-- Information given follows --
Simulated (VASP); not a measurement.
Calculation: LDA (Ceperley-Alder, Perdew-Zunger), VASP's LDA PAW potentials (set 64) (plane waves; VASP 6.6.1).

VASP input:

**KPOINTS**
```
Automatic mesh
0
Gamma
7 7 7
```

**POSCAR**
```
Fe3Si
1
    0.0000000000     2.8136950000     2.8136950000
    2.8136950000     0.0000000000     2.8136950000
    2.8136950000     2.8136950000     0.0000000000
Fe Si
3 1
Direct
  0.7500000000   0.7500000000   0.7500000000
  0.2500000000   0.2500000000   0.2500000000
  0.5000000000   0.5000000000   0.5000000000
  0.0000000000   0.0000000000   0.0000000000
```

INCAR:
-- Information given concluded --

- Task item -
Write the records above out again precisely.

- Answer box -
Simulated (VASP); not a measurement.
Calculation: LDA (Ceperley-Alder, Perdew-Zunger), VASP's LDA PAW potentials (set 64) (plane waves; VASP 6.6.1).

VASP input:

**KPOINTS**
```
Automatic mesh
0
Gamma
7 7 7
```

**POSCAR**
```
Fe3Si
1
    0.0000000000     2.8136950000     2.8136950000
    2.8136950000     0.0000000000     2.8136950000
    2.8136950000     2.8136950000     0.0000000000
Fe Si
3 1
Direct
  0.7500000000   0.7500000000   0.7500000000
  0.2500000000   0.2500000000   0.2500000000
  0.5000000000   0.5000000000   0.5000000000
  0.0000000000   0.0000000000   0.0000000000
```

INCAR:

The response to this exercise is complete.